• _Work order_:
Send back exactly the lines from the opening line of the records below through the one with "What does the picture show?".

• _Data under study_:
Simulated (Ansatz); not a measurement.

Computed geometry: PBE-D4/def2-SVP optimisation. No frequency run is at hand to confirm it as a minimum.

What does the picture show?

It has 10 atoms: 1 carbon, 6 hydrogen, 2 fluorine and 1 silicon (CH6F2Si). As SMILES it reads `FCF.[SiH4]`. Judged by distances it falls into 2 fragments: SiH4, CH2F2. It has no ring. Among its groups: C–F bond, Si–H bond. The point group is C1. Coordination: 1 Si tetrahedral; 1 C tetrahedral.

• _Task response_:
Simulated (Ansatz); not a measurement.

Computed geometry: PBE-D4/def2-SVP optimisation. No frequency run is at hand to confirm it as a minimum.

What does the picture show?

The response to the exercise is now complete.